*ENTRIES SUPPLIED*.
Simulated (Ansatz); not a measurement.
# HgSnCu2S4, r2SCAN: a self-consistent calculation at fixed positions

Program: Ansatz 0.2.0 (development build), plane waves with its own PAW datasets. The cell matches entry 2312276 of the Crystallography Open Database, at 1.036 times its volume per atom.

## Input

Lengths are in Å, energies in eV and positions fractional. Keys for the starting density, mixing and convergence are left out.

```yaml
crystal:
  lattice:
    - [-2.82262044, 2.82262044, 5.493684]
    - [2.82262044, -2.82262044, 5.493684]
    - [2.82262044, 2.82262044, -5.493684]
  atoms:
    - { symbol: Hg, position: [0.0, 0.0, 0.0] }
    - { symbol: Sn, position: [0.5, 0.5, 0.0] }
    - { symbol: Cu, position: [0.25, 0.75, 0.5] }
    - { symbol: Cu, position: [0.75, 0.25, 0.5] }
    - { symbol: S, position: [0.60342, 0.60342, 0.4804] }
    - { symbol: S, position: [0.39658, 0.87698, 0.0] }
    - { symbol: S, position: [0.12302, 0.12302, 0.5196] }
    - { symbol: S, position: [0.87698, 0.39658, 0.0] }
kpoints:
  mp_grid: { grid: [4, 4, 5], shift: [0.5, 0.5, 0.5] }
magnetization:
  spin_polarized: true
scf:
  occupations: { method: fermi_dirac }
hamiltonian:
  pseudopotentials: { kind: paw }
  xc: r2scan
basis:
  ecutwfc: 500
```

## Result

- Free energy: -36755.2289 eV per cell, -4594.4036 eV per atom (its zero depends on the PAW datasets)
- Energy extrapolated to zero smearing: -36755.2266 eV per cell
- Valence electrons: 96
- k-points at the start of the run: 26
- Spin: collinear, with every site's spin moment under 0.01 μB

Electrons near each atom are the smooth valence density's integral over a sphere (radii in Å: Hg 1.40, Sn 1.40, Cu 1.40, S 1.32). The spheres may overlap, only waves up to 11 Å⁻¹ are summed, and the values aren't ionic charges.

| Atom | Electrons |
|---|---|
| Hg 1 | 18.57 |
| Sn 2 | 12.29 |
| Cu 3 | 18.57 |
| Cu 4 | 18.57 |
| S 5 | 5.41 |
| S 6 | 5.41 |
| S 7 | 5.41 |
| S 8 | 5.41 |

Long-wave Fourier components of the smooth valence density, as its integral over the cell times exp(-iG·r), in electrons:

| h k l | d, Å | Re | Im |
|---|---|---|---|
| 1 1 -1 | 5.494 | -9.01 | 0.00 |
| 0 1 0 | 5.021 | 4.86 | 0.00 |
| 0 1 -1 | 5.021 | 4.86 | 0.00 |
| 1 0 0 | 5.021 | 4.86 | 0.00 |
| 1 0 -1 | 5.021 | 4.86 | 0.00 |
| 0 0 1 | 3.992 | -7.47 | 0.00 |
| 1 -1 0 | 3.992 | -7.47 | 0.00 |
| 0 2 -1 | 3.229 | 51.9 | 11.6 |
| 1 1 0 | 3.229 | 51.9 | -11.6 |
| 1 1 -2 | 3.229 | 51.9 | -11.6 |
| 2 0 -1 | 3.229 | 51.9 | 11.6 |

*WORK TASK*. Among the entries above, copy exactly only the lines starting with the one containing "2 | 12.29 |" and going through the one containing "-2 | 3.229 | 51.9 | -11.6 |", both ends included.

*ANSWER AREA*.
| Sn 2 | 12.29 |
| Cu 3 | 18.57 |
| Cu 4 | 18.57 |
| S 5 | 5.41 |
| S 6 | 5.41 |
| S 7 | 5.41 |
| S 8 | 5.41 |

Long-wave Fourier components of the smooth valence density, as its integral over the cell times exp(-iG·r), in electrons:

| h k l | d, Å | Re | Im |
|---|---|---|---|
| 1 1 -1 | 5.494 | -9.01 | 0.00 |
| 0 1 0 | 5.021 | 4.86 | 0.00 |
| 0 1 -1 | 5.021 | 4.86 | 0.00 |
| 1 0 0 | 5.021 | 4.86 | 0.00 |
| 1 0 -1 | 5.021 | 4.86 | 0.00 |
| 0 0 1 | 3.992 | -7.47 | 0.00 |
| 1 -1 0 | 3.992 | -7.47 | 0.00 |
| 0 2 -1 | 3.229 | 51.9 | 11.6 |
| 1 1 0 | 3.229 | 51.9 | -11.6 |
| 1 1 -2 | 3.229 | 51.9 | -11.6 |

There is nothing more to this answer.